===== PROVIDED RECORDS =====

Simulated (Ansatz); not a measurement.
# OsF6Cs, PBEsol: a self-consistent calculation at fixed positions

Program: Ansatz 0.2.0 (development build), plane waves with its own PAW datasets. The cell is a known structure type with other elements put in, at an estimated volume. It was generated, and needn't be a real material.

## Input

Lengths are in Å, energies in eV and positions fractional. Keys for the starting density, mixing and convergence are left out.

=====

**TASK ITEM**. The records above need to be returned in full, with nothing altered.

**ANSWER SPACE**.
Simulated (Ansatz); not a measurement.
# OsF6Cs, PBEsol: a self-consistent calculation at fixed positions

Program: Ansatz 0.2.0 (development build), plane waves with its own PAW datasets. The cell is a known structure type with other elements put in, at an estimated volume. It was generated, and needn't be a real material.

## Input

Lengths are in Å, energies in eV and positions fractional. Keys for the starting density, mixing and convergence are left out.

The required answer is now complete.